* _RECORD EXTRACTS_
********************

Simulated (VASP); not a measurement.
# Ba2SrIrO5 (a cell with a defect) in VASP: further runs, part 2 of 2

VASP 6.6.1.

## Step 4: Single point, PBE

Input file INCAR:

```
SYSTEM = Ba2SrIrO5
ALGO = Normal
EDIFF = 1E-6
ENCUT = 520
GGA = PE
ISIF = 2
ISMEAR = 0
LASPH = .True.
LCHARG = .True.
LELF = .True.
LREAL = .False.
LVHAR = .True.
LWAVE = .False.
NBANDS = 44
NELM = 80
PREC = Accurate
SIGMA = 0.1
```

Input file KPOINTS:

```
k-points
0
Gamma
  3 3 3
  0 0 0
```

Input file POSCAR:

********************

* _ACTION ITEM_
Every line of the listing is to be returned exactly as written.

* _RESULT_
Simulated (VASP); not a measurement.
# Ba2SrIrO5 (a cell with a defect) in VASP: further runs, part 2 of 2

VASP 6.6.1.

## Step 4: Single point, PBE

Input file INCAR:

```
SYSTEM = Ba2SrIrO5
ALGO = Normal
EDIFF = 1E-6
ENCUT = 520
GGA = PE
ISIF = 2
ISMEAR = 0
LASPH = .True.
LCHARG = .True.
LELF = .True.
LREAL = .False.
LVHAR = .True.
LWAVE = .False.
NBANDS = 44
NELM = 80
PREC = Accurate
SIGMA = 0.1
```

Input file KPOINTS:

```
k-points
0
Gamma
  3 3 3
  0 0 0
```

Input file POSCAR:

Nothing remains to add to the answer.